Records supplied:
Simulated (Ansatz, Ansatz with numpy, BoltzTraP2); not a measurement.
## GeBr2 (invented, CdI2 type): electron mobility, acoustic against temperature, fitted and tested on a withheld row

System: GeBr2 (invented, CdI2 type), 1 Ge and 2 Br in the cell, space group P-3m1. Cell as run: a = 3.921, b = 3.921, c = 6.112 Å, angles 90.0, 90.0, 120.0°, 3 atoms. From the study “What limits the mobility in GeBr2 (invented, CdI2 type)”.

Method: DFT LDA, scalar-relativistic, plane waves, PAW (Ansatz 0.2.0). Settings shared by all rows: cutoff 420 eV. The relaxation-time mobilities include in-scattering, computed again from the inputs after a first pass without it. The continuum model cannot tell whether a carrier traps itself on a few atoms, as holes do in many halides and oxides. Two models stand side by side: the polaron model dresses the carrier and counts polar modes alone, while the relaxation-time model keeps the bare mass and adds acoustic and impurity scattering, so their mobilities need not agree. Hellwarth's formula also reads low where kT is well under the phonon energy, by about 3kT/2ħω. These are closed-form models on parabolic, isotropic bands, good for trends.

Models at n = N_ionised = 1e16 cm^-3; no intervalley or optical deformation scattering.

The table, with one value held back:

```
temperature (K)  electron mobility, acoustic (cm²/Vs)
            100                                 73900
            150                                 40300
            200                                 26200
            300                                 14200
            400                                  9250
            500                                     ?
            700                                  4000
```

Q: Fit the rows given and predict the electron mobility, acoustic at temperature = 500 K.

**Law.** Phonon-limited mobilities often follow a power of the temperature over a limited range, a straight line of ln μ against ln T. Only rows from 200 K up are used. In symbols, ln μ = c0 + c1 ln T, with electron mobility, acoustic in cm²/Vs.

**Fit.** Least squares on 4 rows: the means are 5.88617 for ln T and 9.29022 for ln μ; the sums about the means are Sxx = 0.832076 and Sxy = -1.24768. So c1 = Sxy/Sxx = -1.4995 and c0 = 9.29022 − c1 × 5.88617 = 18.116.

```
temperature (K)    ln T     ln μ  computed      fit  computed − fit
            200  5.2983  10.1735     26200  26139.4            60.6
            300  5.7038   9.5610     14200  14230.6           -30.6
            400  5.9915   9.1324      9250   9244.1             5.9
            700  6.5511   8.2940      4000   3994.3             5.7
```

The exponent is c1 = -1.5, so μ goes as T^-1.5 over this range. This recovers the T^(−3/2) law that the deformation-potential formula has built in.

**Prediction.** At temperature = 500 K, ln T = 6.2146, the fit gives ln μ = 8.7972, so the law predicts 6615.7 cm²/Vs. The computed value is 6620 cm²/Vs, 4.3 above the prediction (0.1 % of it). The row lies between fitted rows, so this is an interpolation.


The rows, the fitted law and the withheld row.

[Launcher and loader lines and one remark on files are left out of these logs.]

Task item:
From the line that has "Method: DFT LDA, scalar-relativistic, plane" through the line that has "Q: Fit the rows", copy every line exactly as it appears above, and leave out all others.

Answer area:
Method: DFT LDA, scalar-relativistic, plane waves, PAW (Ansatz 0.2.0). Settings shared by all rows: cutoff 420 eV. The relaxation-time mobilities include in-scattering, computed again from the inputs after a first pass without it. The continuum model cannot tell whether a carrier traps itself on a few atoms, as holes do in many halides and oxides. Two models stand side by side: the polaron model dresses the carrier and counts polar modes alone, while the relaxation-time model keeps the bare mass and adds acoustic and impurity scattering, so their mobilities need not agree. Hellwarth's formula also reads low where kT is well under the phonon energy, by about 3kT/2ħω. These are closed-form models on parabolic, isotropic bands, good for trends.

Models at n = N_ionised = 1e16 cm^-3; no intervalley or optical deformation scattering.

The table, with one value held back:

```
temperature (K)  electron mobility, acoustic (cm²/Vs)
            100                                 73900
            150                                 40300
            200                                 26200
            300                                 14200
            400                                  9250
            500                                     ?
            700                                  4000
```

Q: Fit the rows given and predict the electron mobility, acoustic at temperature = 500 K.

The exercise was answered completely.